▸ **Data for review**
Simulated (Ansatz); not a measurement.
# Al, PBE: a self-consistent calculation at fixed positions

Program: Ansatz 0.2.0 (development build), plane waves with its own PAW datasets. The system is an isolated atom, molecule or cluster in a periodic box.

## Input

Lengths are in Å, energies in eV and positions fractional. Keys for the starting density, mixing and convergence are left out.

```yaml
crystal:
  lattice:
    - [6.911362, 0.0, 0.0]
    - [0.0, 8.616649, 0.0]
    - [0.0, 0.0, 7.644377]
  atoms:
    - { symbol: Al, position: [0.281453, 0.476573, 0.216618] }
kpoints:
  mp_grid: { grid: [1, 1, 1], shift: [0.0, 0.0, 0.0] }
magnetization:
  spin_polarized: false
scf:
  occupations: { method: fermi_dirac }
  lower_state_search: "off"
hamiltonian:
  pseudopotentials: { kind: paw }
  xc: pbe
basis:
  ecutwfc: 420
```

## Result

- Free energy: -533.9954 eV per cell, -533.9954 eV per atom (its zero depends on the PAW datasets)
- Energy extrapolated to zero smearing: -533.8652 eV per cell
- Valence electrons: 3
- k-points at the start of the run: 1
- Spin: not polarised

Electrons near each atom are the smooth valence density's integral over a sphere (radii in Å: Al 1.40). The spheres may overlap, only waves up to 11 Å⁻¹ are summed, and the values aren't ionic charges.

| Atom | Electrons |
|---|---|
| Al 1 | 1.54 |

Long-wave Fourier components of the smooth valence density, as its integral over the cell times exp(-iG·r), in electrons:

▸ **Task item**
Output the material verbatim, including every line.

▸ **Exercise response**
Simulated (Ansatz); not a measurement.
# Al, PBE: a self-consistent calculation at fixed positions

Program: Ansatz 0.2.0 (development build), plane waves with its own PAW datasets. The system is an isolated atom, molecule or cluster in a periodic box.

## Input

Lengths are in Å, energies in eV and positions fractional. Keys for the starting density, mixing and convergence are left out.

```yaml
crystal:
  lattice:
    - [6.911362, 0.0, 0.0]
    - [0.0, 8.616649, 0.0]
    - [0.0, 0.0, 7.644377]
  atoms:
    - { symbol: Al, position: [0.281453, 0.476573, 0.216618] }
kpoints:
  mp_grid: { grid: [1, 1, 1], shift: [0.0, 0.0, 0.0] }
magnetization:
  spin_polarized: false
scf:
  occupations: { method: fermi_dirac }
  lower_state_search: "off"
hamiltonian:
  pseudopotentials: { kind: paw }
  xc: pbe
basis:
  ecutwfc: 420
```

## Result

- Free energy: -533.9954 eV per cell, -533.9954 eV per atom (its zero depends on the PAW datasets)
- Energy extrapolated to zero smearing: -533.8652 eV per cell
- Valence electrons: 3
- k-points at the start of the run: 1
- Spin: not polarised

Electrons near each atom are the smooth valence density's integral over a sphere (radii in Å: Al 1.40). The spheres may overlap, only waves up to 11 Å⁻¹ are summed, and the values aren't ionic charges.

| Atom | Electrons |
|---|---|
| Al 1 | 1.54 |

Long-wave Fourier components of the smooth valence density, as its integral over the cell times exp(-iG·r), in electrons:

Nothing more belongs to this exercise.